EXCERPTED DATA:
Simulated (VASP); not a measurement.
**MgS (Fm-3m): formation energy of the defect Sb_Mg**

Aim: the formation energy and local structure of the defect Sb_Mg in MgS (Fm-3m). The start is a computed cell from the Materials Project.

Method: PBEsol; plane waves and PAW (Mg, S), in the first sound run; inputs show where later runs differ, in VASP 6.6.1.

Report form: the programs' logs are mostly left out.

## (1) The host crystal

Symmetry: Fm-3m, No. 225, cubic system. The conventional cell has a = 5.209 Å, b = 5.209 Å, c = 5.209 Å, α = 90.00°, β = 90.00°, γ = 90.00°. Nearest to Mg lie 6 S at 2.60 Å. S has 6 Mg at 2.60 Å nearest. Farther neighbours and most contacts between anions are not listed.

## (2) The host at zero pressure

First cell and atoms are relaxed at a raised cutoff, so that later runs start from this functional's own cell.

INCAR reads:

ACTION ITEM:
Write out exactly, please, the lines beginning at the start of the material and ending with the line that holds "First cell and", both included.

WRITTEN SOLUTION:
Simulated (VASP); not a measurement.
**MgS (Fm-3m): formation energy of the defect Sb_Mg**

Aim: the formation energy and local structure of the defect Sb_Mg in MgS (Fm-3m). The start is a computed cell from the Materials Project.

Method: PBEsol; plane waves and PAW (Mg, S), in the first sound run; inputs show where later runs differ, in VASP 6.6.1.

Report form: the programs' logs are mostly left out.

## (1) The host crystal

Symmetry: Fm-3m, No. 225, cubic system. The conventional cell has a = 5.209 Å, b = 5.209 Å, c = 5.209 Å, α = 90.00°, β = 90.00°, γ = 90.00°. Nearest to Mg lie 6 S at 2.60 Å. S has 6 Mg at 2.60 Å nearest. Farther neighbours and most contacts between anions are not listed.

## (2) The host at zero pressure

First cell and atoms are relaxed at a raised cutoff, so that later runs start from this functional's own cell.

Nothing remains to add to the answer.